→ **Work item**: The expected answer holds every line from the first line of the data below through the line containing "Program: Ansatz 0.2.0", exactly as written, and no other line.

→ **Study material**:
★ ★ ★ ★ ★
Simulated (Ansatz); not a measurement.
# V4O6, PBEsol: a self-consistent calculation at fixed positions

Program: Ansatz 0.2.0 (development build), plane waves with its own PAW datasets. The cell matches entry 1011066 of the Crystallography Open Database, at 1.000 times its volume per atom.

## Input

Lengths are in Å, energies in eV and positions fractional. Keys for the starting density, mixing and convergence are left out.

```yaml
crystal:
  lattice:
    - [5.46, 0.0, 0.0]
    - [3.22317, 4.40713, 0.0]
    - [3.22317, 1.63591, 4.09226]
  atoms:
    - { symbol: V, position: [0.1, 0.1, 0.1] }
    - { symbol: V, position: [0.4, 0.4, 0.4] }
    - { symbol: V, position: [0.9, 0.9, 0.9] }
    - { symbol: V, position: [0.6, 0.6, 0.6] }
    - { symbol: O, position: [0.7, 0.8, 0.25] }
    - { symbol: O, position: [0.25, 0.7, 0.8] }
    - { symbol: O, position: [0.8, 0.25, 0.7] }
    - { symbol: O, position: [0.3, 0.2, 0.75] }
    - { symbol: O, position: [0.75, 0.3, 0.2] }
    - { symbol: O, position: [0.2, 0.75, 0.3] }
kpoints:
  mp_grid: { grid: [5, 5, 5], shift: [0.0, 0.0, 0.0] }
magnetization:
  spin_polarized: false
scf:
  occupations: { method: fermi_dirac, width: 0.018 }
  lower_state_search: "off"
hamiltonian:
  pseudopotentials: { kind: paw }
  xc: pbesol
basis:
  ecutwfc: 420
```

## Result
★ ★ ★ ★ ★

→ **Solution**:
Simulated (Ansatz); not a measurement.
# V4O6, PBEsol: a self-consistent calculation at fixed positions

Program: Ansatz 0.2.0 (development build), plane waves with its own PAW datasets. The cell matches entry 1011066 of the Crystallography Open Database, at 1.000 times its volume per atom.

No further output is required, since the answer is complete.